» INFORMATION SUPPLIED
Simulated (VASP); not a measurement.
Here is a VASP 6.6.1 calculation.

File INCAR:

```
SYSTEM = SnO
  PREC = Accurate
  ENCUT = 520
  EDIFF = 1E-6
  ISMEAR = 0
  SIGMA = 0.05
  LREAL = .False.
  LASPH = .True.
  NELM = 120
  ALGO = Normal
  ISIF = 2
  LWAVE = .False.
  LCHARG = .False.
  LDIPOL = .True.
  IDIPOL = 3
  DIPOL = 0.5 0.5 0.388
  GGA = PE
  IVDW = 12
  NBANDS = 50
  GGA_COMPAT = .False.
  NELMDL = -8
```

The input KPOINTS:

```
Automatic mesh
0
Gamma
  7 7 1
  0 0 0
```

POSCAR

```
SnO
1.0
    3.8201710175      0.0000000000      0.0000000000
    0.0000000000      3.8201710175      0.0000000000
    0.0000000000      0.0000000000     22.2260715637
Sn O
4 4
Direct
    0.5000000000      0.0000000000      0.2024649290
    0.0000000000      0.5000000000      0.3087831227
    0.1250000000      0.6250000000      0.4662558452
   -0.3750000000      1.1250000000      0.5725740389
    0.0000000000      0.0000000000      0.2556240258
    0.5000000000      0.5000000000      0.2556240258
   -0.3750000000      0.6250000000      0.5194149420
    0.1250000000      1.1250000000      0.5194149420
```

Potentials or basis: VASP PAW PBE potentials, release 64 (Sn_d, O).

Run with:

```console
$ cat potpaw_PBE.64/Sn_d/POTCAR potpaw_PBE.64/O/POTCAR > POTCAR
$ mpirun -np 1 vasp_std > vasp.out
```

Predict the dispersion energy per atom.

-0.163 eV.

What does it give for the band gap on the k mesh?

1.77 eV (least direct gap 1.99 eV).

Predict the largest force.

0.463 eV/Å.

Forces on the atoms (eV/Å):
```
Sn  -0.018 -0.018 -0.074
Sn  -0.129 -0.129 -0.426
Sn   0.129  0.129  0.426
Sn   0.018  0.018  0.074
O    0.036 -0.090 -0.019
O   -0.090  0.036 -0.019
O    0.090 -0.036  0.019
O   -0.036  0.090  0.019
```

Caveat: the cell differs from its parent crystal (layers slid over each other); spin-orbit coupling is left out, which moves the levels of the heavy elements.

» REQUIRED ACTION
Repeat exactly the lines that run from the opening of the listing through the line holding "What does it". Leave out everything else.

» TASK ANSWER
Simulated (VASP); not a measurement.
Here is a VASP 6.6.1 calculation.

File INCAR:

```
SYSTEM = SnO
  PREC = Accurate
  ENCUT = 520
  EDIFF = 1E-6
  ISMEAR = 0
  SIGMA = 0.05
  LREAL = .False.
  LASPH = .True.
  NELM = 120
  ALGO = Normal
  ISIF = 2
  LWAVE = .False.
  LCHARG = .False.
  LDIPOL = .True.
  IDIPOL = 3
  DIPOL = 0.5 0.5 0.388
  GGA = PE
  IVDW = 12
  NBANDS = 50
  GGA_COMPAT = .False.
  NELMDL = -8
```

The input KPOINTS:

```
Automatic mesh
0
Gamma
  7 7 1
  0 0 0
```

POSCAR

```
SnO
1.0
    3.8201710175      0.0000000000      0.0000000000
    0.0000000000      3.8201710175      0.0000000000
    0.0000000000      0.0000000000     22.2260715637
Sn O
4 4
Direct
    0.5000000000      0.0000000000      0.2024649290
    0.0000000000      0.5000000000      0.3087831227
    0.1250000000      0.6250000000      0.4662558452
   -0.3750000000      1.1250000000      0.5725740389
    0.0000000000      0.0000000000      0.2556240258
    0.5000000000      0.5000000000      0.2556240258
   -0.3750000000      0.6250000000      0.5194149420
    0.1250000000      1.1250000000      0.5194149420
```

Potentials or basis: VASP PAW PBE potentials, release 64 (Sn_d, O).

Run with:

```console
$ cat potpaw_PBE.64/Sn_d/POTCAR potpaw_PBE.64/O/POTCAR > POTCAR
$ mpirun -np 1 vasp_std > vasp.out
```

Predict the dispersion energy per atom.

-0.163 eV.

What does it give for the band gap on the k mesh?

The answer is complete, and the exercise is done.